Listed records Block Start
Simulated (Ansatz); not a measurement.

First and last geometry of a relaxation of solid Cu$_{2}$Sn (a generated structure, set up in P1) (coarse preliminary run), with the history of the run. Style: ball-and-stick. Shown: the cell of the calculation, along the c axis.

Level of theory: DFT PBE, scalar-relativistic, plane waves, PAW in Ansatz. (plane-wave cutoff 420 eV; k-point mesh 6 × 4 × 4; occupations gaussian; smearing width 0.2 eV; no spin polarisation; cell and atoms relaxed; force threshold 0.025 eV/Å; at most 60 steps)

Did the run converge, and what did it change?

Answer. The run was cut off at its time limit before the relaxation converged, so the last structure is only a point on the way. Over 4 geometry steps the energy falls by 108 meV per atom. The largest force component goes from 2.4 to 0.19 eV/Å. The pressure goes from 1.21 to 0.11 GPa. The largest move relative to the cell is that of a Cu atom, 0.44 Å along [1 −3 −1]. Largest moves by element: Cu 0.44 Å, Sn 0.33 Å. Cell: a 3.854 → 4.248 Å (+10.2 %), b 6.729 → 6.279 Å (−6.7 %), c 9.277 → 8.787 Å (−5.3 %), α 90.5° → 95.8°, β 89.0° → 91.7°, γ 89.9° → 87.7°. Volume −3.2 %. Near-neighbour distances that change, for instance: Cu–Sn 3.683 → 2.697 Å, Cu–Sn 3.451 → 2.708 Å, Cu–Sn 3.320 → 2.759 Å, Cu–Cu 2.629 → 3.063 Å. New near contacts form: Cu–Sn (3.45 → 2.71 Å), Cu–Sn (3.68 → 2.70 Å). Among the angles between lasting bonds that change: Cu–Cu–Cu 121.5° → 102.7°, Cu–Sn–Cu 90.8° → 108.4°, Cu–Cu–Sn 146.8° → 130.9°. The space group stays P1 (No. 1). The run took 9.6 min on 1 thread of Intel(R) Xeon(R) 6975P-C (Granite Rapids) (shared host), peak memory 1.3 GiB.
Listed records Block End

• **Brief**:
Take the listing from its first line to the line containing "First and last". Reproduce those lines exactly and nothing else.

• **Response area**:
Simulated (Ansatz); not a measurement.

First and last geometry of a relaxation of solid Cu$_{2}$Sn (a generated structure, set up in P1) (coarse preliminary run), with the history of the run. Style: ball-and-stick. Shown: the cell of the calculation, along the c axis.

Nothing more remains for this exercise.